——

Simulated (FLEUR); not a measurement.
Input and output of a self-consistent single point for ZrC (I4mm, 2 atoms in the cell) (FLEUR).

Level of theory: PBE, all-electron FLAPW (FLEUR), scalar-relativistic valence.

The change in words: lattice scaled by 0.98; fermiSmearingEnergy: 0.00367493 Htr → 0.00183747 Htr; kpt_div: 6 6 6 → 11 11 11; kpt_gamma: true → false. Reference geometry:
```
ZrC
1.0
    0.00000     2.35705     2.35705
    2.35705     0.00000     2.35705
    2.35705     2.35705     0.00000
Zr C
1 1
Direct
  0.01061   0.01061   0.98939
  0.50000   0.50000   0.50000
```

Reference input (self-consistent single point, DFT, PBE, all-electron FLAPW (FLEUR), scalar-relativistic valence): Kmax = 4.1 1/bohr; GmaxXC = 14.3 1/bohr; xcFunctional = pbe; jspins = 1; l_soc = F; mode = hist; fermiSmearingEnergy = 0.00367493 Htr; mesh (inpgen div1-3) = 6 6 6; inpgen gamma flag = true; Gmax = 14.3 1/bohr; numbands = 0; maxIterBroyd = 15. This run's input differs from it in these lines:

——

ASSIGNMENT
Give the lines again, exactly as they stand, from the beginning of the data through the line with "Level of theory: PBE, all-electron".

TASK OUTPUT
Simulated (FLEUR); not a measurement.
Input and output of a self-consistent single point for ZrC (I4mm, 2 atoms in the cell) (FLEUR).

Level of theory: PBE, all-electron FLAPW (FLEUR), scalar-relativistic valence.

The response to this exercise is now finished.